◆ DATASET EXCERPTS:
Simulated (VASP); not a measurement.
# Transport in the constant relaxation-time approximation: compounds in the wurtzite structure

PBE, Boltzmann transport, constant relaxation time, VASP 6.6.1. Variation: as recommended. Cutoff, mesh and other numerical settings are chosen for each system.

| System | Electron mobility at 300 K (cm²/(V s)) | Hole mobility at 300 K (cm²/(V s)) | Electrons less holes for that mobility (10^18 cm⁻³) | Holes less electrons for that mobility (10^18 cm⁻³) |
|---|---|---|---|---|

◆ TASK ITEM:
Would you reproduce the full listing without changing a single word?

◆ ANSWER SECTION:
Simulated (VASP); not a measurement.
# Transport in the constant relaxation-time approximation: compounds in the wurtzite structure

PBE, Boltzmann transport, constant relaxation time, VASP 6.6.1. Variation: as recommended. Cutoff, mesh and other numerical settings are chosen for each system.

| System | Electron mobility at 300 K (cm²/(V s)) | Hole mobility at 300 K (cm²/(V s)) | Electrons less holes for that mobility (10^18 cm⁻³) | Holes less electrons for that mobility (10^18 cm⁻³) |
|---|---|---|---|---|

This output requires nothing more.